### Given records
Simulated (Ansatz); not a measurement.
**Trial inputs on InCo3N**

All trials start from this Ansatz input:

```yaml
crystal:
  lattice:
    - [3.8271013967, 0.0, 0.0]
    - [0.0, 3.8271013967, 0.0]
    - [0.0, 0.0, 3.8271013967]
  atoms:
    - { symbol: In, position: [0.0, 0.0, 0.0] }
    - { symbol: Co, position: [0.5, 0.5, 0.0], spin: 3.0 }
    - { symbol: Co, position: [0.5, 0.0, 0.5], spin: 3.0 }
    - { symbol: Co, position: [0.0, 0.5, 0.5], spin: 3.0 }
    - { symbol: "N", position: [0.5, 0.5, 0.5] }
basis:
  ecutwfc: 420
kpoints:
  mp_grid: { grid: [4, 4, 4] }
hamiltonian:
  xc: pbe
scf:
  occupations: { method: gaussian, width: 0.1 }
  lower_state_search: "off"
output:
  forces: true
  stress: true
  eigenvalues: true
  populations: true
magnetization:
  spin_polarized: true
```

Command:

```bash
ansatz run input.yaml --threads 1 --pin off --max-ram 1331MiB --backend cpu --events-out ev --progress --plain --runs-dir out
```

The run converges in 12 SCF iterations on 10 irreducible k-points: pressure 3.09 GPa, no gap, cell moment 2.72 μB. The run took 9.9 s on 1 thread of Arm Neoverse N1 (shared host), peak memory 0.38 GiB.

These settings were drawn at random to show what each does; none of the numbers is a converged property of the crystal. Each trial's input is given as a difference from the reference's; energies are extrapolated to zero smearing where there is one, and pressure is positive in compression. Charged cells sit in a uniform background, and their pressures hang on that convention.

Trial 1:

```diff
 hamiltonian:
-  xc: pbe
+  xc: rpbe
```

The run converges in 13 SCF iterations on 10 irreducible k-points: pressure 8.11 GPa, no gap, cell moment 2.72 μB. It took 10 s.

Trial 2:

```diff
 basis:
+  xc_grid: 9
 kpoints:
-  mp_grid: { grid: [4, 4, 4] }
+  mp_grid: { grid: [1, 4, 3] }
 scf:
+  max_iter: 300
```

### Work request
Only the lines from the top of the data through the line that contains "The run converges in 12" should be quoted, exactly as they stand.

### Written solution
Simulated (Ansatz); not a measurement.
**Trial inputs on InCo3N**

All trials start from this Ansatz input:

```yaml
crystal:
  lattice:
    - [3.8271013967, 0.0, 0.0]
    - [0.0, 3.8271013967, 0.0]
    - [0.0, 0.0, 3.8271013967]
  atoms:
    - { symbol: In, position: [0.0, 0.0, 0.0] }
    - { symbol: Co, position: [0.5, 0.5, 0.0], spin: 3.0 }
    - { symbol: Co, position: [0.5, 0.0, 0.5], spin: 3.0 }
    - { symbol: Co, position: [0.0, 0.5, 0.5], spin: 3.0 }
    - { symbol: "N", position: [0.5, 0.5, 0.5] }
basis:
  ecutwfc: 420
kpoints:
  mp_grid: { grid: [4, 4, 4] }
hamiltonian:
  xc: pbe
scf:
  occupations: { method: gaussian, width: 0.1 }
  lower_state_search: "off"
output:
  forces: true
  stress: true
  eigenvalues: true
  populations: true
magnetization:
  spin_polarized: true
```

Command:

```bash
ansatz run input.yaml --threads 1 --pin off --max-ram 1331MiB --backend cpu --events-out ev --progress --plain --runs-dir out
```

The run converges in 12 SCF iterations on 10 irreducible k-points: pressure 3.09 GPa, no gap, cell moment 2.72 μB. The run took 9.9 s on 1 thread of Arm Neoverse N1 (shared host), peak memory 0.38 GiB.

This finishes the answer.